___ Dataset excerpts
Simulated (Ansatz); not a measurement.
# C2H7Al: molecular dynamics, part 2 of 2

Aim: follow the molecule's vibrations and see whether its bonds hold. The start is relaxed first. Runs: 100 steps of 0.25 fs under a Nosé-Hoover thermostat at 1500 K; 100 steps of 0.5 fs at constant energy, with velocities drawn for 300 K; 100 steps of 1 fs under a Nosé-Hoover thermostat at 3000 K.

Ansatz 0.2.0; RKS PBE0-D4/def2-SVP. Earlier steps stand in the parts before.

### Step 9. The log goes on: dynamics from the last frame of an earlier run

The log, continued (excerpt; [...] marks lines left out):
______

In the entries above, find the line holding "Ansatz 0.2.0; RKS" and the line holding "### Step 9."; print both of them and every line between, exactly, and nothing else.

• **Task solution**:
Ansatz 0.2.0; RKS PBE0-D4/def2-SVP. Earlier steps stand in the parts before.

### Step 9. The log goes on: dynamics from the last frame of an earlier run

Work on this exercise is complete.